- **INFORMATION SUPPLIED**:
• • •

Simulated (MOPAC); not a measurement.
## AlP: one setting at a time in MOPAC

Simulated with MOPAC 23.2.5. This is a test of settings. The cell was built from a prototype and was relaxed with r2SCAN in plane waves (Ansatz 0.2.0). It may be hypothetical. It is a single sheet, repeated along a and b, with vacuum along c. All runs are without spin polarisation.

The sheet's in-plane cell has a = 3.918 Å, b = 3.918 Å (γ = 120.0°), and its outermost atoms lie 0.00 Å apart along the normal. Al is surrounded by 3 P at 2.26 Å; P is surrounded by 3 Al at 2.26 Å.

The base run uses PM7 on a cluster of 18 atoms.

• • •

- **TASK ITEM**: Only the lines from the beginning of the material above through the line with "The sheet's in-plane" are wanted; extract them exactly.

- **TASK OUTPUT**:
Simulated (MOPAC); not a measurement.
## AlP: one setting at a time in MOPAC

Simulated with MOPAC 23.2.5. This is a test of settings. The cell was built from a prototype and was relaxed with r2SCAN in plane waves (Ansatz 0.2.0). It may be hypothetical. It is a single sheet, repeated along a and b, with vacuum along c. All runs are without spin polarisation.

The sheet's in-plane cell has a = 3.918 Å, b = 3.918 Å (γ = 120.0°), and its outermost atoms lie 0.00 Å apart along the normal. Al is surrounded by 3 P at 2.26 Å; P is surrounded by 3 Al at 2.26 Å.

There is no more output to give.